— Activity —
Taking the first line of the listing as the start and the line containing "Answer: 0.025 eV/Å." as the end, reproduce everything in between exactly, both ends included.

□ □ □ □
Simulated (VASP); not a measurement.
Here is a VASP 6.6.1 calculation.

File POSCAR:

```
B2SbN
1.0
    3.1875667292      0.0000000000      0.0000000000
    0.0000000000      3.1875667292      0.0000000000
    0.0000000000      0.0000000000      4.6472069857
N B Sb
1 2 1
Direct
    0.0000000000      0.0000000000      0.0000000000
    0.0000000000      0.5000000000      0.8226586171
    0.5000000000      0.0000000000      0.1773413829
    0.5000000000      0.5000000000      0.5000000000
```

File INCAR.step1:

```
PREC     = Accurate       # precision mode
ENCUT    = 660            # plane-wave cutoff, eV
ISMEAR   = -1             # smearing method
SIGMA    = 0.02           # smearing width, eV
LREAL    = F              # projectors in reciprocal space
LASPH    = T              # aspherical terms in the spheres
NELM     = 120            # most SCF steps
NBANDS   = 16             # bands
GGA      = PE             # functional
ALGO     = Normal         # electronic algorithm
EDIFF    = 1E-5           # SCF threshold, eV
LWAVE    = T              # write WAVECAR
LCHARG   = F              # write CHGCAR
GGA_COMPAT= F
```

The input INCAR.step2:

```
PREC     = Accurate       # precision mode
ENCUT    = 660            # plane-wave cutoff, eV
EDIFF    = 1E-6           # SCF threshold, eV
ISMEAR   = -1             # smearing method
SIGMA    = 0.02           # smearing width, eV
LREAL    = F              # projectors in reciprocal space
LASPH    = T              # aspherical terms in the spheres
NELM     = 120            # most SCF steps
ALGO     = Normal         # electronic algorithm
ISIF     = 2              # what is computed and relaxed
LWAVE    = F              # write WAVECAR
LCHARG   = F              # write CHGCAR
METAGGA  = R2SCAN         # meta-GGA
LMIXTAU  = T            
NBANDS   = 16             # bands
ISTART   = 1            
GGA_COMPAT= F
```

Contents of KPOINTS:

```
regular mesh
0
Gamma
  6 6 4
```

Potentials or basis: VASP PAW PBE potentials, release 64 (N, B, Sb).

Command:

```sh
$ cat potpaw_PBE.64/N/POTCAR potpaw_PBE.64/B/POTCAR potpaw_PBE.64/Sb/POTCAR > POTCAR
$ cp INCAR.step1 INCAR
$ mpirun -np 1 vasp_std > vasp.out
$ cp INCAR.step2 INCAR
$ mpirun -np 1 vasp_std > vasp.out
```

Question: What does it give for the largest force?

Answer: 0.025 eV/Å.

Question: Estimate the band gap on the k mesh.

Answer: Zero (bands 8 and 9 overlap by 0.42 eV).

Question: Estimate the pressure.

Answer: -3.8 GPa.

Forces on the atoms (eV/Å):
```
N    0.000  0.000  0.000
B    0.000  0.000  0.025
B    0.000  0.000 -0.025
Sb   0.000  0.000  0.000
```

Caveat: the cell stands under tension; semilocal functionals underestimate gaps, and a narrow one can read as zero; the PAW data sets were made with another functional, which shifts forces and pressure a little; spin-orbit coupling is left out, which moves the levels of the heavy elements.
□ □ □ □

— Task output —
Simulated (VASP); not a measurement.
Here is a VASP 6.6.1 calculation.

File POSCAR:

```
B2SbN
1.0
    3.1875667292      0.0000000000      0.0000000000
    0.0000000000      3.1875667292      0.0000000000
    0.0000000000      0.0000000000      4.6472069857
N B Sb
1 2 1
Direct
    0.0000000000      0.0000000000      0.0000000000
    0.0000000000      0.5000000000      0.8226586171
    0.5000000000      0.0000000000      0.1773413829
    0.5000000000      0.5000000000      0.5000000000
```

File INCAR.step1:

```
PREC     = Accurate       # precision mode
ENCUT    = 660            # plane-wave cutoff, eV
ISMEAR   = -1             # smearing method
SIGMA    = 0.02           # smearing width, eV
LREAL    = F              # projectors in reciprocal space
LASPH    = T              # aspherical terms in the spheres
NELM     = 120            # most SCF steps
NBANDS   = 16             # bands
GGA      = PE             # functional
ALGO     = Normal         # electronic algorithm
EDIFF    = 1E-5           # SCF threshold, eV
LWAVE    = T              # write WAVECAR
LCHARG   = F              # write CHGCAR
GGA_COMPAT= F
```

The input INCAR.step2:

```
PREC     = Accurate       # precision mode
ENCUT    = 660            # plane-wave cutoff, eV
EDIFF    = 1E-6           # SCF threshold, eV
ISMEAR   = -1             # smearing method
SIGMA    = 0.02           # smearing width, eV
LREAL    = F              # projectors in reciprocal space
LASPH    = T              # aspherical terms in the spheres
NELM     = 120            # most SCF steps
ALGO     = Normal         # electronic algorithm
ISIF     = 2              # what is computed and relaxed
LWAVE    = F              # write WAVECAR
LCHARG   = F              # write CHGCAR
METAGGA  = R2SCAN         # meta-GGA
LMIXTAU  = T            
NBANDS   = 16             # bands
ISTART   = 1            
GGA_COMPAT= F
```

Contents of KPOINTS:

```
regular mesh
0
Gamma
  6 6 4
```

Potentials or basis: VASP PAW PBE potentials, release 64 (N, B, Sb).

Command:

```sh
$ cat potpaw_PBE.64/N/POTCAR potpaw_PBE.64/B/POTCAR potpaw_PBE.64/Sb/POTCAR > POTCAR
$ cp INCAR.step1 INCAR
$ mpirun -np 1 vasp_std > vasp.out
$ cp INCAR.step2 INCAR
$ mpirun -np 1 vasp_std > vasp.out
```

Question: What does it give for the largest force?

Answer: 0.025 eV/Å.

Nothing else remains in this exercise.